§ **ASSIGNMENT**:
Starting at the line that contains "Caveats: the real-space" in the listing below, write out every line word for word until you have written the line that contains "the smearing width.".

(DATA SUPPLIED begins)

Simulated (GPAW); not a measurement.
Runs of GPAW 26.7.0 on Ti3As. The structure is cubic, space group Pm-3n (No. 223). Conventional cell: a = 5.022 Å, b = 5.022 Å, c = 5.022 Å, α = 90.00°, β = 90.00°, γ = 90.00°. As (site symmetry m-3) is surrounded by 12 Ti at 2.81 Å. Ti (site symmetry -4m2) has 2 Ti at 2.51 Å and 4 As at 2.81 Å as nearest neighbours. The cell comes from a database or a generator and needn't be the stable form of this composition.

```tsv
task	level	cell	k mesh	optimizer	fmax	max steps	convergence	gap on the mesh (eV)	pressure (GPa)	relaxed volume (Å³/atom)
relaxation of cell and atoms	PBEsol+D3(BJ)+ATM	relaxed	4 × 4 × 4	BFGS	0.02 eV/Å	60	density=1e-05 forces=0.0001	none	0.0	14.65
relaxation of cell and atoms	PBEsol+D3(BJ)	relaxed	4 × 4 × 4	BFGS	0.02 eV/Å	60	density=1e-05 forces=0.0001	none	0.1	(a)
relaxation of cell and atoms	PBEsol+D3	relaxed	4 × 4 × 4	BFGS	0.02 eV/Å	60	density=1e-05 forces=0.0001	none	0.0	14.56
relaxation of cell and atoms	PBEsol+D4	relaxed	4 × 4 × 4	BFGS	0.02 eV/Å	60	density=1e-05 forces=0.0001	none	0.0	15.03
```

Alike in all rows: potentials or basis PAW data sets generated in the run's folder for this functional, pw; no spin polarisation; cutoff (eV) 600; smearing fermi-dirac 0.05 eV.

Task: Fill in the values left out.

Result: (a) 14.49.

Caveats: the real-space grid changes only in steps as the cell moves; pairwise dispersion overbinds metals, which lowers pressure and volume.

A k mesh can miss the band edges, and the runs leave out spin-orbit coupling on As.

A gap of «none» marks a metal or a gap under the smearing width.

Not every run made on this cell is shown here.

(DATA SUPPLIED ends)

§ **REPLY**:
Caveats: the real-space grid changes only in steps as the cell moves; pairwise dispersion overbinds metals, which lowers pressure and volume.

A k mesh can miss the band edges, and the runs leave out spin-orbit coupling on As.

A gap of «none» marks a metal or a gap under the smearing width.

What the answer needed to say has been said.